• _Work item_:
Would you quote the material below from its first line through the line containing "PBEsol, 20.80 Å³/atom**", exactly and with both ends included?

[Provided data Boundary: Start]
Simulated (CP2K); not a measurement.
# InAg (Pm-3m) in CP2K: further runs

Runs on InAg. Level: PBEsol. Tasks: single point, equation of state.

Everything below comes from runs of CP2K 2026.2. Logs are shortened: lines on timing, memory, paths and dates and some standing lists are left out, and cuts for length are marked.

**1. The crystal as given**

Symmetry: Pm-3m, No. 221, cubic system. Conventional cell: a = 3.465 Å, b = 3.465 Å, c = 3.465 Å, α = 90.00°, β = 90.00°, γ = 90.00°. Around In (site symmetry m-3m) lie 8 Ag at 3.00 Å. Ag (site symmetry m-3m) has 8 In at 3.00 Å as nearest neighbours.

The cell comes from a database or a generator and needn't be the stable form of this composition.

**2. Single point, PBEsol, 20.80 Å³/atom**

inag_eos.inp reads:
[Provided data Boundary: End]

• _Task solution_:
Simulated (CP2K); not a measurement.
# InAg (Pm-3m) in CP2K: further runs

Runs on InAg. Level: PBEsol. Tasks: single point, equation of state.

Everything below comes from runs of CP2K 2026.2. Logs are shortened: lines on timing, memory, paths and dates and some standing lists are left out, and cuts for length are marked.

**1. The crystal as given**

Symmetry: Pm-3m, No. 221, cubic system. Conventional cell: a = 3.465 Å, b = 3.465 Å, c = 3.465 Å, α = 90.00°, β = 90.00°, γ = 90.00°. Around In (site symmetry m-3m) lie 8 Ag at 3.00 Å. Ag (site symmetry m-3m) has 8 In at 3.00 Å as nearest neighbours.

The cell comes from a database or a generator and needn't be the stable form of this composition.

**2. Single point, PBEsol, 20.80 Å³/atom**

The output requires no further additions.